------------------------------

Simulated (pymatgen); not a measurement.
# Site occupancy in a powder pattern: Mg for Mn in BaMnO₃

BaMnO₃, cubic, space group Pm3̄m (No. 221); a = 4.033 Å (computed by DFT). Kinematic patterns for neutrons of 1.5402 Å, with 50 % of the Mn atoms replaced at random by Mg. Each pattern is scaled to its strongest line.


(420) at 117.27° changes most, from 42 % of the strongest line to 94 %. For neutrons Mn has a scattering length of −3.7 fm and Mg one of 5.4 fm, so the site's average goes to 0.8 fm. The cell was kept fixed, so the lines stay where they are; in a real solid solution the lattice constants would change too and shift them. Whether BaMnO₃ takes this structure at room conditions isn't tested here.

------------------------------

* _Assigned task_
Would you please reproduce the records above exactly, only from their first line through the line holding "BaMnO₃, cubic, space", with both ends included?

* _Response box_
Simulated (pymatgen); not a measurement.
# Site occupancy in a powder pattern: Mg for Mn in BaMnO₃

BaMnO₃, cubic, space group Pm3̄m (No. 221); a = 4.033 Å (computed by DFT). Kinematic patterns for neutrons of 1.5402 Å, with 50 % of the Mn atoms replaced at random by Mg. Each pattern is scaled to its strongest line.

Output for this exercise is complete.